# Activity
Could you print the data that follows exactly as given?

=====
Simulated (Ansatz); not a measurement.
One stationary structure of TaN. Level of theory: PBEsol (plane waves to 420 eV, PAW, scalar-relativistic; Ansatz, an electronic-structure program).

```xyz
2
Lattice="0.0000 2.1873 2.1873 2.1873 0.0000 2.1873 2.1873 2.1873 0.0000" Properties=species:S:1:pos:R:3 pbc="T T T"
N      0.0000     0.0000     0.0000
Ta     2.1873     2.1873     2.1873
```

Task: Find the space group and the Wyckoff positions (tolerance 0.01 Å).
=====

# Task answer
Simulated (Ansatz); not a measurement.
One stationary structure of TaN. Level of theory: PBEsol (plane waves to 420 eV, PAW, scalar-relativistic; Ansatz, an electronic-structure program).

```xyz
2
Lattice="0.0000 2.1873 2.1873 2.1873 0.0000 2.1873 2.1873 2.1873 0.0000" Properties=species:S:1:pos:R:3 pbc="T T T"
N      0.0000     0.0000     0.0000
Ta     2.1873     2.1873     2.1873
```

Task: Find the space group and the Wyckoff positions (tolerance 0.01 Å).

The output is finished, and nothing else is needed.